• INFORMATION PROVIDED
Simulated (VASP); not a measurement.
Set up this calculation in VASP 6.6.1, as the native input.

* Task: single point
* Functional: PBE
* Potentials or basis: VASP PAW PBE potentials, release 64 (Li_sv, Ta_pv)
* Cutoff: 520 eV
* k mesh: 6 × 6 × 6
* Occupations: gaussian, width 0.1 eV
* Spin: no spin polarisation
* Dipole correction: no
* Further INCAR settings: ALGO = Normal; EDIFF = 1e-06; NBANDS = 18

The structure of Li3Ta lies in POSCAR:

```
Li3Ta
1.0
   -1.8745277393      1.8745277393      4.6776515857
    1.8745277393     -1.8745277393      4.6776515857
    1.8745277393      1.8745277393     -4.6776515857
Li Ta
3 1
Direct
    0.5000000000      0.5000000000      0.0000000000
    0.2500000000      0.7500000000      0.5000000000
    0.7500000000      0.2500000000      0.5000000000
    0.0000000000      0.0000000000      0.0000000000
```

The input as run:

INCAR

• ASSIGNED TASK
In the entries above, find the line with "Cutoff: 520 eV" and the line with "The input as", then set down exactly those two and every line between them, nothing else.

• PROBLEM SOLUTION
* Cutoff: 520 eV
* k mesh: 6 × 6 × 6
* Occupations: gaussian, width 0.1 eV
* Spin: no spin polarisation
* Dipole correction: no
* Further INCAR settings: ALGO = Normal; EDIFF = 1e-06; NBANDS = 18

The structure of Li3Ta lies in POSCAR:

```
Li3Ta
1.0
   -1.8745277393      1.8745277393      4.6776515857
    1.8745277393     -1.8745277393      4.6776515857
    1.8745277393      1.8745277393     -4.6776515857
Li Ta
3 1
Direct
    0.5000000000      0.5000000000      0.0000000000
    0.2500000000      0.7500000000      0.5000000000
    0.7500000000      0.2500000000      0.5000000000
    0.0000000000      0.0000000000      0.0000000000
```

The input as run:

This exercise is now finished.